[Input data]

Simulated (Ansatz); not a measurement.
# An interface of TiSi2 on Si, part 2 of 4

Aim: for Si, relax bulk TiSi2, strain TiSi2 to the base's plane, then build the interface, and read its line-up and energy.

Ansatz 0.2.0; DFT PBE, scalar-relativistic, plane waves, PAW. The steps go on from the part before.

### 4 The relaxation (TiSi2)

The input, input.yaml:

[/Input data]

Would you output every line of the listing exactly as given?

> _Expected answer_
Simulated (Ansatz); not a measurement.
# An interface of TiSi2 on Si, part 2 of 4

Aim: for Si, relax bulk TiSi2, strain TiSi2 to the base's plane, then build the interface, and read its line-up and energy.

Ansatz 0.2.0; DFT PBE, scalar-relativistic, plane waves, PAW. The steps go on from the part before.

### 4 The relaxation (TiSi2)

The input, input.yaml:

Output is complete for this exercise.